========================================

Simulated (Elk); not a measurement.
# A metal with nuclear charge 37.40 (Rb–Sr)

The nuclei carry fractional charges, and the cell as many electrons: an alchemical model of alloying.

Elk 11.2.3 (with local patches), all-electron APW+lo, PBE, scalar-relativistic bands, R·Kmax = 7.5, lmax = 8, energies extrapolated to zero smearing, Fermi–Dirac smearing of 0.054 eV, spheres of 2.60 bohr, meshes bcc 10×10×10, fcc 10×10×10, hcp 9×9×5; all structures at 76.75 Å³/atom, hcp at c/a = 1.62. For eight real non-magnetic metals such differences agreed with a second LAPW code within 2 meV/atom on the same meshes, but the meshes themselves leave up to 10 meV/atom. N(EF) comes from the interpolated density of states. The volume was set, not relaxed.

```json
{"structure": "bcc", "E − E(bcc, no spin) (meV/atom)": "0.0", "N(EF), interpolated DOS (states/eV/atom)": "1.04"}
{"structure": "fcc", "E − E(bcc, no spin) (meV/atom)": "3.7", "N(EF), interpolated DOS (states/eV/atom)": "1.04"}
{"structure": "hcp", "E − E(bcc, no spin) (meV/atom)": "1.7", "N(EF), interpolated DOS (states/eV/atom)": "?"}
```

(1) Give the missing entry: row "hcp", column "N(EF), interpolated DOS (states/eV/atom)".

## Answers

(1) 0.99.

========================================

## Work item
Taking the entries from their first line through the line with "The nuclei carry", inclusive, restate each line word for word and give nothing else.

## Task result
Simulated (Elk); not a measurement.
# A metal with nuclear charge 37.40 (Rb–Sr)

The nuclei carry fractional charges, and the cell as many electrons: an alchemical model of alloying.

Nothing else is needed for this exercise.